Information —
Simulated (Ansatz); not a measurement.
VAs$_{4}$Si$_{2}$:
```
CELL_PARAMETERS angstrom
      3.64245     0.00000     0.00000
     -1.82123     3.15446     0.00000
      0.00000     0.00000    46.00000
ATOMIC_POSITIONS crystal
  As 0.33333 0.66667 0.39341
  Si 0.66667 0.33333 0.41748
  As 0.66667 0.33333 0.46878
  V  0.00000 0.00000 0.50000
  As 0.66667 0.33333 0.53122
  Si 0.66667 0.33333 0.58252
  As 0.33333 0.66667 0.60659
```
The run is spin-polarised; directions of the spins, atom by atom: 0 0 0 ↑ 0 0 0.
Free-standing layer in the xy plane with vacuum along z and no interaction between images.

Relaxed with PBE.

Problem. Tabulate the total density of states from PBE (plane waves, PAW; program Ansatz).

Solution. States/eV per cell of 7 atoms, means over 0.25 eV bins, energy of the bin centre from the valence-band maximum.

Work task — What is needed is every line from the start of the entries through the line containing "Problem. Tabulate the", returned word for word and nothing else.

Task answer —
Simulated (Ansatz); not a measurement.
VAs$_{4}$Si$_{2}$:
```
CELL_PARAMETERS angstrom
      3.64245     0.00000     0.00000
     -1.82123     3.15446     0.00000
      0.00000     0.00000    46.00000
ATOMIC_POSITIONS crystal
  As 0.33333 0.66667 0.39341
  Si 0.66667 0.33333 0.41748
  As 0.66667 0.33333 0.46878
  V  0.00000 0.00000 0.50000
  As 0.66667 0.33333 0.53122
  Si 0.66667 0.33333 0.58252
  As 0.33333 0.66667 0.60659
```
The run is spin-polarised; directions of the spins, atom by atom: 0 0 0 ↑ 0 0 0.
Free-standing layer in the xy plane with vacuum along z and no interaction between images.

Relaxed with PBE.

Problem. Tabulate the total density of states from PBE (plane waves, PAW; program Ansatz).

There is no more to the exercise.